● THE DATA:
--------------------------------

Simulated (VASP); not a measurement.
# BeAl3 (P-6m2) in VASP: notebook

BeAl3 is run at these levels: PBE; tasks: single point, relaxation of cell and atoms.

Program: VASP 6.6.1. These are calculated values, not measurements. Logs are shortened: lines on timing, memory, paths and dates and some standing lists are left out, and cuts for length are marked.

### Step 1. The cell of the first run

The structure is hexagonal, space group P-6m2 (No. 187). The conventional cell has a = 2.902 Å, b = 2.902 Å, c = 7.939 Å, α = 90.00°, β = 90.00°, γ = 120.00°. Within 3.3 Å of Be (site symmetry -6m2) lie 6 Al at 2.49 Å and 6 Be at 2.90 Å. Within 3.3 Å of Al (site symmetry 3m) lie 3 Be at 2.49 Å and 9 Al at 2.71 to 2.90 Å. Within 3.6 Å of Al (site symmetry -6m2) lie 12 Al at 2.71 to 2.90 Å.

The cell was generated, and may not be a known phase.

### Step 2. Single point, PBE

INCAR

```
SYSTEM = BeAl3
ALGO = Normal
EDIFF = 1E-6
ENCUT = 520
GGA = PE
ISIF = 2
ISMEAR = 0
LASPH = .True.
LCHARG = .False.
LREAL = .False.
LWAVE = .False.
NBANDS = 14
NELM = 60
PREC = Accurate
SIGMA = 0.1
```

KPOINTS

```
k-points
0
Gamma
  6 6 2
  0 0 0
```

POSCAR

--------------------------------

● BRIEF:
Exactness is what counts here: write out every record again.

● TASK RESULT:
Simulated (VASP); not a measurement.
# BeAl3 (P-6m2) in VASP: notebook

BeAl3 is run at these levels: PBE; tasks: single point, relaxation of cell and atoms.

Program: VASP 6.6.1. These are calculated values, not measurements. Logs are shortened: lines on timing, memory, paths and dates and some standing lists are left out, and cuts for length are marked.

### Step 1. The cell of the first run

The structure is hexagonal, space group P-6m2 (No. 187). The conventional cell has a = 2.902 Å, b = 2.902 Å, c = 7.939 Å, α = 90.00°, β = 90.00°, γ = 120.00°. Within 3.3 Å of Be (site symmetry -6m2) lie 6 Al at 2.49 Å and 6 Be at 2.90 Å. Within 3.3 Å of Al (site symmetry 3m) lie 3 Be at 2.49 Å and 9 Al at 2.71 to 2.90 Å. Within 3.6 Å of Al (site symmetry -6m2) lie 12 Al at 2.71 to 2.90 Å.

The cell was generated, and may not be a known phase.

### Step 2. Single point, PBE

INCAR

```
SYSTEM = BeAl3
ALGO = Normal
EDIFF = 1E-6
ENCUT = 520
GGA = PE
ISIF = 2
ISMEAR = 0
LASPH = .True.
LCHARG = .False.
LREAL = .False.
LWAVE = .False.
NBANDS = 14
NELM = 60
PREC = Accurate
SIGMA = 0.1
```

KPOINTS

```
k-points
0
Gamma
  6 6 2
  0 0 0
```

POSCAR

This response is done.